**Work order**
Only one stretch of the listing below is wanted: every line from the first to the line containing "### 2. Relaxation", set down exactly.

-=-=-=-=-

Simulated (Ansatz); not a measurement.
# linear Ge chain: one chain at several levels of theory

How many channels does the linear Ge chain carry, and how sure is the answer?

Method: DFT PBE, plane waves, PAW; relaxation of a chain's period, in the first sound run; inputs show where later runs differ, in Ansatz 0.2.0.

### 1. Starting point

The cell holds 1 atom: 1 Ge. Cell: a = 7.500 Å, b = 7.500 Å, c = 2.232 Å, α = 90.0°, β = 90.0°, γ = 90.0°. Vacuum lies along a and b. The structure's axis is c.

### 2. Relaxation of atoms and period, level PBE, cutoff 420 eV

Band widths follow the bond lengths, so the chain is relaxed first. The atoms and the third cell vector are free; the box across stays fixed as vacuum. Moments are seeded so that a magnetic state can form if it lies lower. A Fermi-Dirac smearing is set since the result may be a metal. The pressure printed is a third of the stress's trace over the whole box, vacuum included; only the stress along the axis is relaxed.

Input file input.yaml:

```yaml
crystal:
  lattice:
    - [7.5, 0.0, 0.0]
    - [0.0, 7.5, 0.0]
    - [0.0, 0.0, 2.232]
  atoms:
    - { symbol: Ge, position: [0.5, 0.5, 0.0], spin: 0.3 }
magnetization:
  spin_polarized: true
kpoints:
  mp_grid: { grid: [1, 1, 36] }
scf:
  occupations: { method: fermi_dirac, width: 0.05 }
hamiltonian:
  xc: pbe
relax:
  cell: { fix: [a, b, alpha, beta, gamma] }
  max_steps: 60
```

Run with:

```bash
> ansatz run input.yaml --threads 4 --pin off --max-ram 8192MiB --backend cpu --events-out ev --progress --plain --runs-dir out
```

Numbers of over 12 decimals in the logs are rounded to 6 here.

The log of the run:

-=-=-=-=-

**Worked solution**
Simulated (Ansatz); not a measurement.
# linear Ge chain: one chain at several levels of theory

How many channels does the linear Ge chain carry, and how sure is the answer?

Method: DFT PBE, plane waves, PAW; relaxation of a chain's period, in the first sound run; inputs show where later runs differ, in Ansatz 0.2.0.

### 1. Starting point

The cell holds 1 atom: 1 Ge. Cell: a = 7.500 Å, b = 7.500 Å, c = 2.232 Å, α = 90.0°, β = 90.0°, γ = 90.0°. Vacuum lies along a and b. The structure's axis is c.

### 2. Relaxation of atoms and period, level PBE, cutoff 420 eV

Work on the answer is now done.